Work instruction |
Reproduce the lines of the listing exactly, beginning at the top, until the line with "Result: With u" has been reproduced too.

Excerpted records |
========

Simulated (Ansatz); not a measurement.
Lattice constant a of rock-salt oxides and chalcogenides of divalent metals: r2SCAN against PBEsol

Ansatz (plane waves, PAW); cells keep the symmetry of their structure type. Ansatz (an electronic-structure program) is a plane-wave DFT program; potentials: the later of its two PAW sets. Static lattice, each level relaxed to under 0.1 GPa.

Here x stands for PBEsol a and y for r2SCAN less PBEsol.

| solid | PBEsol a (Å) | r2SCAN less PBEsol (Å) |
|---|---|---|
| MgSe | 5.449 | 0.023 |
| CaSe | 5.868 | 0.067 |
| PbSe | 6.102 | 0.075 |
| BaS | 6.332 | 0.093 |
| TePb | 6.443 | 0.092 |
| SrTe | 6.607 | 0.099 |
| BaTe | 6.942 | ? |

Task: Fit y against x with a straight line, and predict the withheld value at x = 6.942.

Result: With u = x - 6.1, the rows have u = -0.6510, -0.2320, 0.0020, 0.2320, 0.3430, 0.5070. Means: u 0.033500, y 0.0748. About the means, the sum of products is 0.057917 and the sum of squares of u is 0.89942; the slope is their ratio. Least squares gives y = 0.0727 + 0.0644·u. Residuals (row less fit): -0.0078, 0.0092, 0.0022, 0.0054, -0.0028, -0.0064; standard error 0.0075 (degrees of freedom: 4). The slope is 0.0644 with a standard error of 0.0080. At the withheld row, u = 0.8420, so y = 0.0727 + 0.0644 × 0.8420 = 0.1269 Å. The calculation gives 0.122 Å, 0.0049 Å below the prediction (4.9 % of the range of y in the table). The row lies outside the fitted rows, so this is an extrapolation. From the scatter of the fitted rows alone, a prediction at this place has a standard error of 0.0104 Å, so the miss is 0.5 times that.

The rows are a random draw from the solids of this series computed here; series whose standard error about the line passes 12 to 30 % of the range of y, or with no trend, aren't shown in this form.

========

Answer box |
Simulated (Ansatz); not a measurement.
Lattice constant a of rock-salt oxides and chalcogenides of divalent metals: r2SCAN against PBEsol

Ansatz (plane waves, PAW); cells keep the symmetry of their structure type. Ansatz (an electronic-structure program) is a plane-wave DFT program; potentials: the later of its two PAW sets. Static lattice, each level relaxed to under 0.1 GPa.

Here x stands for PBEsol a and y for r2SCAN less PBEsol.

| solid | PBEsol a (Å) | r2SCAN less PBEsol (Å) |
|---|---|---|
| MgSe | 5.449 | 0.023 |
| CaSe | 5.868 | 0.067 |
| PbSe | 6.102 | 0.075 |
| BaS | 6.332 | 0.093 |
| TePb | 6.443 | 0.092 |
| SrTe | 6.607 | 0.099 |
| BaTe | 6.942 | ? |

Task: Fit y against x with a straight line, and predict the withheld value at x = 6.942.

Result: With u = x - 6.1, the rows have u = -0.6510, -0.2320, 0.0020, 0.2320, 0.3430, 0.5070. Means: u 0.033500, y 0.0748. About the means, the sum of products is 0.057917 and the sum of squares of u is 0.89942; the slope is their ratio. Least squares gives y = 0.0727 + 0.0644·u. Residuals (row less fit): -0.0078, 0.0092, 0.0022, 0.0054, -0.0028, -0.0064; standard error 0.0075 (degrees of freedom: 4). The slope is 0.0644 with a standard error of 0.0080. At the withheld row, u = 0.8420, so y = 0.0727 + 0.0644 × 0.8420 = 0.1269 Å. The calculation gives 0.122 Å, 0.0049 Å below the prediction (4.9 % of the range of y in the table). The row lies outside the fitted rows, so this is an extrapolation. From the scatter of the fitted rows alone, a prediction at this place has a standard error of 0.0104 Å, so the miss is 0.5 times that.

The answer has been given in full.